§ Requirement:
Your task is to transcribe the entries below exactly, from their first line down to the line containing "Computed with Ansatz", and to stop there.

BEGIN
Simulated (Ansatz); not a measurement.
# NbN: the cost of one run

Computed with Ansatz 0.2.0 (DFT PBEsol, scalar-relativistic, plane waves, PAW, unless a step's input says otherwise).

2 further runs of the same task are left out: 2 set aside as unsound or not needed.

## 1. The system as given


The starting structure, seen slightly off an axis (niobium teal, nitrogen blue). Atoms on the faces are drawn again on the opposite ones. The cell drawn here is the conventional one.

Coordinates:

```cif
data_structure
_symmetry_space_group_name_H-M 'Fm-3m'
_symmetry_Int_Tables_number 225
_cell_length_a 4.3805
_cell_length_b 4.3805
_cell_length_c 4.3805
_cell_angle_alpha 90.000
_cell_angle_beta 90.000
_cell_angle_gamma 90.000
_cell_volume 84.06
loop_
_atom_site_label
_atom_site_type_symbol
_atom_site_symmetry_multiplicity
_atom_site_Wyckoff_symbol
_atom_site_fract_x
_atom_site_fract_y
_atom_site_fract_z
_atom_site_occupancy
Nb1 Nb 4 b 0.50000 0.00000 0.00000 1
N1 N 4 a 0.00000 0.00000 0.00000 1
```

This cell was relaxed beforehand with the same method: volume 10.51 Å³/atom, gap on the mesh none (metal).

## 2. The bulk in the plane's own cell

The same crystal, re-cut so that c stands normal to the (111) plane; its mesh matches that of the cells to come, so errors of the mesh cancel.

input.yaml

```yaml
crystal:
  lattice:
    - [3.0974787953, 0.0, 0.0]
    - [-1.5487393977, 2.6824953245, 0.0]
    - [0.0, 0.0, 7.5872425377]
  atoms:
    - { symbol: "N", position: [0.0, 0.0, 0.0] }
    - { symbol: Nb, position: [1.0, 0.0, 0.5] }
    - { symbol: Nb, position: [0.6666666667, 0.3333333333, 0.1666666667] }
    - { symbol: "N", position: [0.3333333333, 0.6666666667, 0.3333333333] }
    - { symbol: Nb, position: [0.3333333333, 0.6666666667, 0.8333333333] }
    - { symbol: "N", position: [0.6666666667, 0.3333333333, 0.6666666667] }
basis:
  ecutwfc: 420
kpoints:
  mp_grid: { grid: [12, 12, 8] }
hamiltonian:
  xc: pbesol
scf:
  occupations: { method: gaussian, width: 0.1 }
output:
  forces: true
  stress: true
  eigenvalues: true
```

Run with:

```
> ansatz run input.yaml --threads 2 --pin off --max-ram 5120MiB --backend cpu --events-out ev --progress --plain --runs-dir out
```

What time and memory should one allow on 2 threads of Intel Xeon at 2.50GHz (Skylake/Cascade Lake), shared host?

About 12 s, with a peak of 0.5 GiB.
END

§ Reply:
Simulated (Ansatz); not a measurement.
# NbN: the cost of one run

Computed with Ansatz 0.2.0 (DFT PBEsol, scalar-relativistic, plane waves, PAW, unless a step's input says otherwise).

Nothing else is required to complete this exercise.